* Work request
Transcribe the listing word for word. Begin at its first line and end with the line containing "Task: What pressure".

* Stored data
━━━━━━━━━━━━━━━━━━━━━━━━━━━━━━

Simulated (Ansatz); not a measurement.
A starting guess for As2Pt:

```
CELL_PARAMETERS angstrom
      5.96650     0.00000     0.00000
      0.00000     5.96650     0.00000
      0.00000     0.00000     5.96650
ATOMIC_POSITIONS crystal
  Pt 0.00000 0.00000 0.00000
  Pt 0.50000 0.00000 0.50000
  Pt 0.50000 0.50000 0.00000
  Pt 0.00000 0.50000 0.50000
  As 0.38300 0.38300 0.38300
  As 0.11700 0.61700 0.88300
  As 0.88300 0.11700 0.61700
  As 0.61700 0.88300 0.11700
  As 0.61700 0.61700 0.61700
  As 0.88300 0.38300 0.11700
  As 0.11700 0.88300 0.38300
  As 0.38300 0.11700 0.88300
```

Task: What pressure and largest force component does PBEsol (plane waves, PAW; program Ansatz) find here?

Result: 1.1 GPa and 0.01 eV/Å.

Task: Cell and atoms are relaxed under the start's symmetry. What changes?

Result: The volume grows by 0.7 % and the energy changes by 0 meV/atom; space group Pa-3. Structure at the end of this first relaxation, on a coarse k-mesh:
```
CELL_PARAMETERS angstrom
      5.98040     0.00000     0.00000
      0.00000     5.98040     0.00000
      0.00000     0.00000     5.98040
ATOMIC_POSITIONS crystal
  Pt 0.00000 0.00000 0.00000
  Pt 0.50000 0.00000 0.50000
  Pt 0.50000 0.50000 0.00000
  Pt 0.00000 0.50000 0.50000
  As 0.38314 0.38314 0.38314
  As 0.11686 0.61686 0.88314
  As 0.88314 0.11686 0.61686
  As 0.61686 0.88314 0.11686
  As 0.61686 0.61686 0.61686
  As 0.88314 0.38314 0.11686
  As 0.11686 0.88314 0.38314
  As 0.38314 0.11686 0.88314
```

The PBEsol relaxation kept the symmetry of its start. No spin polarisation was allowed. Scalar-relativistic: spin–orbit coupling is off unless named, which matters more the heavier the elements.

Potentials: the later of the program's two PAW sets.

━━━━━━━━━━━━━━━━━━━━━━━━━━━━━━

* Written solution
Simulated (Ansatz); not a measurement.
A starting guess for As2Pt:

```
CELL_PARAMETERS angstrom
      5.96650     0.00000     0.00000
      0.00000     5.96650     0.00000
      0.00000     0.00000     5.96650
ATOMIC_POSITIONS crystal
  Pt 0.00000 0.00000 0.00000
  Pt 0.50000 0.00000 0.50000
  Pt 0.50000 0.50000 0.00000
  Pt 0.00000 0.50000 0.50000
  As 0.38300 0.38300 0.38300
  As 0.11700 0.61700 0.88300
  As 0.88300 0.11700 0.61700
  As 0.61700 0.88300 0.11700
  As 0.61700 0.61700 0.61700
  As 0.88300 0.38300 0.11700
  As 0.11700 0.88300 0.38300
  As 0.38300 0.11700 0.88300
```

Task: What pressure and largest force component does PBEsol (plane waves, PAW; program Ansatz) find here?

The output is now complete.